● Exercise: Exactly as they appear, copy the lines from the start of the entries below to the line containing "its main numbers.**", both ends included.

● Information shown:
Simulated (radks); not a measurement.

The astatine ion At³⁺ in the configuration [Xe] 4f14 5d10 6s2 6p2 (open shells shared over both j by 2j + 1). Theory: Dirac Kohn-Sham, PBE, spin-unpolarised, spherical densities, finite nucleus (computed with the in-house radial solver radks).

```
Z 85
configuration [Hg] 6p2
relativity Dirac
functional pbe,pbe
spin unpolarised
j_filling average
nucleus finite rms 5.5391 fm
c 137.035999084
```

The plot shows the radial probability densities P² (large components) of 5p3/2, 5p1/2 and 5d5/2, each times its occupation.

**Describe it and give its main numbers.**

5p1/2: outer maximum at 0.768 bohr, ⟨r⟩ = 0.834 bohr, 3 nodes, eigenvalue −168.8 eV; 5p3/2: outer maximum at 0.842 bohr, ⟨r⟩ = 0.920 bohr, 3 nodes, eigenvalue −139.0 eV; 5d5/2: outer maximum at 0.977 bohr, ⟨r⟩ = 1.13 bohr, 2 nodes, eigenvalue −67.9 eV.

● Written solution:
Simulated (radks); not a measurement.

The astatine ion At³⁺ in the configuration [Xe] 4f14 5d10 6s2 6p2 (open shells shared over both j by 2j + 1). Theory: Dirac Kohn-Sham, PBE, spin-unpolarised, spherical densities, finite nucleus (computed with the in-house radial solver radks).

```
Z 85
configuration [Hg] 6p2
relativity Dirac
functional pbe,pbe
spin unpolarised
j_filling average
nucleus finite rms 5.5391 fm
c 137.035999084
```

The plot shows the radial probability densities P² (large components) of 5p3/2, 5p1/2 and 5d5/2, each times its occupation.

**Describe it and give its main numbers.**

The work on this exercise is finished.